** Opening Source material block **

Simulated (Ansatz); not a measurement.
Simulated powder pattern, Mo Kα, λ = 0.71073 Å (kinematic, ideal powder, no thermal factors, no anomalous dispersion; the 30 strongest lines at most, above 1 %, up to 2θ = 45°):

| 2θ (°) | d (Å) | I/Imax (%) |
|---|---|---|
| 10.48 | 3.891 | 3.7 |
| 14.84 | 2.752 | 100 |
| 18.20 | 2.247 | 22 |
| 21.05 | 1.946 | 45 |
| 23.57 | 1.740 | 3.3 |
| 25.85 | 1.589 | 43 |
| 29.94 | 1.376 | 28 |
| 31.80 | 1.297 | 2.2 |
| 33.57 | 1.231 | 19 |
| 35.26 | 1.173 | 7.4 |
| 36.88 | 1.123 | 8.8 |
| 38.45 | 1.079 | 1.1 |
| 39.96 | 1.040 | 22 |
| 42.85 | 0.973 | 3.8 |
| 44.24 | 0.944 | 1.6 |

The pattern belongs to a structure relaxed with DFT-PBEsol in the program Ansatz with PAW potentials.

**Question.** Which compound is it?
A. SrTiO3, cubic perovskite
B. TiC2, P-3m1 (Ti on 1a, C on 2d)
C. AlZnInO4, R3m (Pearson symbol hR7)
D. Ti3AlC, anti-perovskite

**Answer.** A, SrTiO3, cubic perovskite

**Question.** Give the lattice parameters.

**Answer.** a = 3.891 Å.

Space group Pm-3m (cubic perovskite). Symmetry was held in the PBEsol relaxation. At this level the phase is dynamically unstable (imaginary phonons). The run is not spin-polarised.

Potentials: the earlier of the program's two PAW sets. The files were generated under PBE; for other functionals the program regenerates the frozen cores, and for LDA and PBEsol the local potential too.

** Closing Source material block **

From the opening line of the data above through the line that contains "1.297 | 2.2 |", please print each line as it stands and only those lines.

**Response:**
Simulated (Ansatz); not a measurement.
Simulated powder pattern, Mo Kα, λ = 0.71073 Å (kinematic, ideal powder, no thermal factors, no anomalous dispersion; the 30 strongest lines at most, above 1 %, up to 2θ = 45°):

| 2θ (°) | d (Å) | I/Imax (%) |
|---|---|---|
| 10.48 | 3.891 | 3.7 |
| 14.84 | 2.752 | 100 |
| 18.20 | 2.247 | 22 |
| 21.05 | 1.946 | 45 |
| 23.57 | 1.740 | 3.3 |
| 25.85 | 1.589 | 43 |
| 29.94 | 1.376 | 28 |
| 31.80 | 1.297 | 2.2 |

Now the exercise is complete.